--- GIVEN INFORMATION Enclosed Below ---

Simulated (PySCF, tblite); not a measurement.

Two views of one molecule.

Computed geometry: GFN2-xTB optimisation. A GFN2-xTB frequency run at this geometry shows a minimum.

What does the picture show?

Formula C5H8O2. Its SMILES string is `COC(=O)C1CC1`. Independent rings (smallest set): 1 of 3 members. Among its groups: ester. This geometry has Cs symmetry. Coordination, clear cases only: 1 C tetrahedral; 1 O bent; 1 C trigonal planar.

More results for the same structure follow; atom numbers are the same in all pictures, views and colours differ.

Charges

--- End of Enclosed GIVEN INFORMATION ---

● **EXERCISE**
Print all of the entries exactly as they are written.

● **EXERCISE ANSWER**
Simulated (PySCF, tblite); not a measurement.

Two views of one molecule.

Computed geometry: GFN2-xTB optimisation. A GFN2-xTB frequency run at this geometry shows a minimum.

What does the picture show?

Formula C5H8O2. Its SMILES string is `COC(=O)C1CC1`. Independent rings (smallest set): 1 of 3 members. Among its groups: ester. This geometry has Cs symmetry. Coordination, clear cases only: 1 C tetrahedral; 1 O bent; 1 C trigonal planar.

More results for the same structure follow; atom numbers are the same in all pictures, views and colours differ.

Charges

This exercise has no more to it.